* * * * * * * * *

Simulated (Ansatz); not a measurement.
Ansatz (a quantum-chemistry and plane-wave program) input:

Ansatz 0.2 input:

* * * * * * * * *

Work request: Would you restate exactly the lines of the material above, from its opening line through the line with "Ansatz (a quantum-chemistry", and output only those?

Answer space:
Simulated (Ansatz); not a measurement.
Ansatz (a quantum-chemistry and plane-wave program) input:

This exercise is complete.